▶ Data listing
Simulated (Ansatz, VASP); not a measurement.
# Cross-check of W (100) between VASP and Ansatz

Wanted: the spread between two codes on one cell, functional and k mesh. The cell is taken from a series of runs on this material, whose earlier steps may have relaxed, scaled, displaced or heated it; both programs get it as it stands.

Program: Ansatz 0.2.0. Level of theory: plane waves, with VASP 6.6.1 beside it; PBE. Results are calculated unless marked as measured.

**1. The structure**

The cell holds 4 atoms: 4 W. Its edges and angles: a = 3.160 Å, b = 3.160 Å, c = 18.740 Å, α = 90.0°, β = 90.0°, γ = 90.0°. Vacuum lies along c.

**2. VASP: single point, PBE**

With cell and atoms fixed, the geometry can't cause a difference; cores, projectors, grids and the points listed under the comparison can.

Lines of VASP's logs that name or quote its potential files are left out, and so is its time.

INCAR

▶ Task item
Your reply should be all of the data, returned exactly.

▶ Answer section
Simulated (Ansatz, VASP); not a measurement.
# Cross-check of W (100) between VASP and Ansatz

Wanted: the spread between two codes on one cell, functional and k mesh. The cell is taken from a series of runs on this material, whose earlier steps may have relaxed, scaled, displaced or heated it; both programs get it as it stands.

Program: Ansatz 0.2.0. Level of theory: plane waves, with VASP 6.6.1 beside it; PBE. Results are calculated unless marked as measured.

**1. The structure**

The cell holds 4 atoms: 4 W. Its edges and angles: a = 3.160 Å, b = 3.160 Å, c = 18.740 Å, α = 90.0°, β = 90.0°, γ = 90.0°. Vacuum lies along c.

**2. VASP: single point, PBE**

With cell and atoms fixed, the geometry can't cause a difference; cores, projectors, grids and the points listed under the comparison can.

Lines of VASP's logs that name or quote its potential files are left out, and so is its time.

INCAR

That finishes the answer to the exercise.